Extracted material >>
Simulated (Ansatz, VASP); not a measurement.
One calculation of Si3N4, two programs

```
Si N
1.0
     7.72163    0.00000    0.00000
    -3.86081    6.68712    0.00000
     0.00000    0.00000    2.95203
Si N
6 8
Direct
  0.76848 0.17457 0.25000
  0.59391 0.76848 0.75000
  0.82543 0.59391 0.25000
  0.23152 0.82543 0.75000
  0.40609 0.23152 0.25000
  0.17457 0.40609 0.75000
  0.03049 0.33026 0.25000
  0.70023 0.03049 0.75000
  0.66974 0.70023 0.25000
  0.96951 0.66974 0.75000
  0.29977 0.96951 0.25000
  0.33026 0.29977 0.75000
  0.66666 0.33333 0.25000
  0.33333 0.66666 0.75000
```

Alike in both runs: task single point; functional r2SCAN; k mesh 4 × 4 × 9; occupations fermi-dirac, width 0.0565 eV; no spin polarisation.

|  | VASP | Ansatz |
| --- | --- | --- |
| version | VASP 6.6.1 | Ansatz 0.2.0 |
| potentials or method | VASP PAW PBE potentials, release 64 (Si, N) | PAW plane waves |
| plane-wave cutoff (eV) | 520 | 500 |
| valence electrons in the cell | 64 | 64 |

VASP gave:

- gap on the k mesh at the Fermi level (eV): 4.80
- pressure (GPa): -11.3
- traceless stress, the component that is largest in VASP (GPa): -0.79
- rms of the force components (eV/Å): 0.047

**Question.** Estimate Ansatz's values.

Action item >>
Output all records exactly, with nothing added or dropped.

Response area >>
Simulated (Ansatz, VASP); not a measurement.
One calculation of Si3N4, two programs

```
Si N
1.0
     7.72163    0.00000    0.00000
    -3.86081    6.68712    0.00000
     0.00000    0.00000    2.95203
Si N
6 8
Direct
  0.76848 0.17457 0.25000
  0.59391 0.76848 0.75000
  0.82543 0.59391 0.25000
  0.23152 0.82543 0.75000
  0.40609 0.23152 0.25000
  0.17457 0.40609 0.75000
  0.03049 0.33026 0.25000
  0.70023 0.03049 0.75000
  0.66974 0.70023 0.25000
  0.96951 0.66974 0.75000
  0.29977 0.96951 0.25000
  0.33026 0.29977 0.75000
  0.66666 0.33333 0.25000
  0.33333 0.66666 0.75000
```

Alike in both runs: task single point; functional r2SCAN; k mesh 4 × 4 × 9; occupations fermi-dirac, width 0.0565 eV; no spin polarisation.

|  | VASP | Ansatz |
| --- | --- | --- |
| version | VASP 6.6.1 | Ansatz 0.2.0 |
| potentials or method | VASP PAW PBE potentials, release 64 (Si, N) | PAW plane waves |
| plane-wave cutoff (eV) | 520 | 500 |
| valence electrons in the cell | 64 | 64 |

VASP gave:

- gap on the k mesh at the Fermi level (eV): 4.80
- pressure (GPa): -11.3
- traceless stress, the component that is largest in VASP (GPa): -0.79
- rms of the force components (eV/Å): 0.047

**Question.** Estimate Ansatz's values.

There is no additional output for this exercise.